# # # # #
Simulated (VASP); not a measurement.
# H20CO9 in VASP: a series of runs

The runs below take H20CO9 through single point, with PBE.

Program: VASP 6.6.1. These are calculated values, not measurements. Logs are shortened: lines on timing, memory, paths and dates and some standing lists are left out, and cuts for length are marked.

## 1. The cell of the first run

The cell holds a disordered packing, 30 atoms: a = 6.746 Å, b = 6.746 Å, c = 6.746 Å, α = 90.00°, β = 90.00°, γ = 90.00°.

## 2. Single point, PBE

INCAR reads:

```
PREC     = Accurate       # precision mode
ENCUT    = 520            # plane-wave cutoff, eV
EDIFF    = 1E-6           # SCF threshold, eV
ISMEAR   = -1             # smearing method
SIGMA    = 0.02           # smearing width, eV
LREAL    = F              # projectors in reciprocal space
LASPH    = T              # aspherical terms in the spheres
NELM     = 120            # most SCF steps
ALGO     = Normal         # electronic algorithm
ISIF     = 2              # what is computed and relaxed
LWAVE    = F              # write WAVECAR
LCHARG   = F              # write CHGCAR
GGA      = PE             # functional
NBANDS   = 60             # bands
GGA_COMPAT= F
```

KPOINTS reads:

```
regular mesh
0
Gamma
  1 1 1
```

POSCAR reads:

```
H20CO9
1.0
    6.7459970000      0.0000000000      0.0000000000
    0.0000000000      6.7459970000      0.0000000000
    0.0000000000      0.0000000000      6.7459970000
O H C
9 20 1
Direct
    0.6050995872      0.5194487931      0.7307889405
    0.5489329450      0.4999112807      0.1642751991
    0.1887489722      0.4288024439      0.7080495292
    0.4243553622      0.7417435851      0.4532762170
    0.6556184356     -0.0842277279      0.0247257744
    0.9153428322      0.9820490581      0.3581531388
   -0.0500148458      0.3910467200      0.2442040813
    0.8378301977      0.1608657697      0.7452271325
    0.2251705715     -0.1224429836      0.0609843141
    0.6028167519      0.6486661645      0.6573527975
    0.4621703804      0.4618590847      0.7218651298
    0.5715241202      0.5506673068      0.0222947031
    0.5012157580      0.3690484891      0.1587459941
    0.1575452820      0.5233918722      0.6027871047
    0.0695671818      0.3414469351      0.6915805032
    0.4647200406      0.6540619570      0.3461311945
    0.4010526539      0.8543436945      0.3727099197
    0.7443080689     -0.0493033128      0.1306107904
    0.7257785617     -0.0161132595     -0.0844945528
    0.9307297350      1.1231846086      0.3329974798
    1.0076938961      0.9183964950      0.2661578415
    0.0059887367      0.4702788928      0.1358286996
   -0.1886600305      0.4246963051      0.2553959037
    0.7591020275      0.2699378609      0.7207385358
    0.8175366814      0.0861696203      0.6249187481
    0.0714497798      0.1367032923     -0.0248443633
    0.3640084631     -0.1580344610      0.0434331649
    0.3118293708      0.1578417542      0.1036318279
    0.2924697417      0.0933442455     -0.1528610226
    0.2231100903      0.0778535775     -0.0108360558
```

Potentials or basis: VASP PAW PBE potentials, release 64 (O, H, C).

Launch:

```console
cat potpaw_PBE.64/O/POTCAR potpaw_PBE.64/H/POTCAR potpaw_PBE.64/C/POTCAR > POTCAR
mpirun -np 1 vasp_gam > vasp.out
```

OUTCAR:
# # # # #

Only the lines above, from the first through the one holding "## 1. The cell of the first run", are to be output, and they must be copied exactly.

Simulated (VASP); not a measurement.
# H20CO9 in VASP: a series of runs

The runs below take H20CO9 through single point, with PBE.

Program: VASP 6.6.1. These are calculated values, not measurements. Logs are shortened: lines on timing, memory, paths and dates and some standing lists are left out, and cuts for length are marked.

## 1. The cell of the first run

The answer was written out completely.